• INFORMATION PROVIDED
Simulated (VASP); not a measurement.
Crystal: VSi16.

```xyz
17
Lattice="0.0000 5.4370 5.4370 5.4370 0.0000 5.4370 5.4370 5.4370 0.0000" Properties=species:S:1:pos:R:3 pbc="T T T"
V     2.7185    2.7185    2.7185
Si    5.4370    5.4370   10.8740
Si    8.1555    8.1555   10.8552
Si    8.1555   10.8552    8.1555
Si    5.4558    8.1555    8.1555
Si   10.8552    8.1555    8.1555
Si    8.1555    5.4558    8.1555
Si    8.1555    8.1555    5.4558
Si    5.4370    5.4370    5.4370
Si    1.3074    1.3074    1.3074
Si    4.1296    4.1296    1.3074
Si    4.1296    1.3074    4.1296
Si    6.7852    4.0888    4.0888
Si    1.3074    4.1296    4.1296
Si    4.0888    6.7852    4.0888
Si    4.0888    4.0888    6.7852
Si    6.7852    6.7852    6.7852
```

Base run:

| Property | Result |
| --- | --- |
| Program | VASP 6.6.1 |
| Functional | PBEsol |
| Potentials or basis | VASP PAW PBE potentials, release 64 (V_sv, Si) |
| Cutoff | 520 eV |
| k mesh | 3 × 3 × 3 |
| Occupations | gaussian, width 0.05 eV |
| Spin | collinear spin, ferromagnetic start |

• TASK ITEM
Output the records in full. Keep every character as it is.

• TASK RESULT
Simulated (VASP); not a measurement.
Crystal: VSi16.

```xyz
17
Lattice="0.0000 5.4370 5.4370 5.4370 0.0000 5.4370 5.4370 5.4370 0.0000" Properties=species:S:1:pos:R:3 pbc="T T T"
V     2.7185    2.7185    2.7185
Si    5.4370    5.4370   10.8740
Si    8.1555    8.1555   10.8552
Si    8.1555   10.8552    8.1555
Si    5.4558    8.1555    8.1555
Si   10.8552    8.1555    8.1555
Si    8.1555    5.4558    8.1555
Si    8.1555    8.1555    5.4558
Si    5.4370    5.4370    5.4370
Si    1.3074    1.3074    1.3074
Si    4.1296    4.1296    1.3074
Si    4.1296    1.3074    4.1296
Si    6.7852    4.0888    4.0888
Si    1.3074    4.1296    4.1296
Si    4.0888    6.7852    4.0888
Si    4.0888    4.0888    6.7852
Si    6.7852    6.7852    6.7852
```

Base run:

| Property | Result |
| --- | --- |
| Program | VASP 6.6.1 |
| Functional | PBEsol |
| Potentials or basis | VASP PAW PBE potentials, release 64 (V_sv, Si) |
| Cutoff | 520 eV |
| k mesh | 3 × 3 × 3 |
| Occupations | gaussian, width 0.05 eV |
| Spin | collinear spin, ferromagnetic start |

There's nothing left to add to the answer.